※

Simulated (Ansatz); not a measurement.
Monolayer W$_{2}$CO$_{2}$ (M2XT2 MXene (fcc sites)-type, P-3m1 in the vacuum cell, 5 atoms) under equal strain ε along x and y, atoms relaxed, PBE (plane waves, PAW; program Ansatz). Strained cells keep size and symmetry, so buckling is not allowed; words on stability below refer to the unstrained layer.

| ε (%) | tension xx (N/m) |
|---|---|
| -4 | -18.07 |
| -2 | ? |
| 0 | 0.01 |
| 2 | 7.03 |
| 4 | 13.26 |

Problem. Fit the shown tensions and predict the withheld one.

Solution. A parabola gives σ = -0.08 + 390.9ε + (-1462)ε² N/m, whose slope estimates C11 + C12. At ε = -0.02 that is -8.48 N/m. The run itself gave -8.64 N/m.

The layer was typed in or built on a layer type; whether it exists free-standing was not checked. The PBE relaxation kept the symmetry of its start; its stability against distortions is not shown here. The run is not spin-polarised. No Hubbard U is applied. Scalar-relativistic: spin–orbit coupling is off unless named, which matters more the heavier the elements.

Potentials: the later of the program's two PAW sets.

※

Your task is to set down only the lines that run from the opening of the listing to the line with "The layer was", both ends included, each unchanged.

## ANSWER BOX
Simulated (Ansatz); not a measurement.
Monolayer W$_{2}$CO$_{2}$ (M2XT2 MXene (fcc sites)-type, P-3m1 in the vacuum cell, 5 atoms) under equal strain ε along x and y, atoms relaxed, PBE (plane waves, PAW; program Ansatz). Strained cells keep size and symmetry, so buckling is not allowed; words on stability below refer to the unstrained layer.

| ε (%) | tension xx (N/m) |
|---|---|
| -4 | -18.07 |
| -2 | ? |
| 0 | 0.01 |
| 2 | 7.03 |
| 4 | 13.26 |

Problem. Fit the shown tensions and predict the withheld one.

Solution. A parabola gives σ = -0.08 + 390.9ε + (-1462)ε² N/m, whose slope estimates C11 + C12. At ε = -0.02 that is -8.48 N/m. The run itself gave -8.64 N/m.

The layer was typed in or built on a layer type; whether it exists free-standing was not checked. The PBE relaxation kept the symmetry of its start; its stability against distortions is not shown here. The run is not spin-polarised. No Hubbard U is applied. Scalar-relativistic: spin–orbit coupling is off unless named, which matters more the heavier the elements.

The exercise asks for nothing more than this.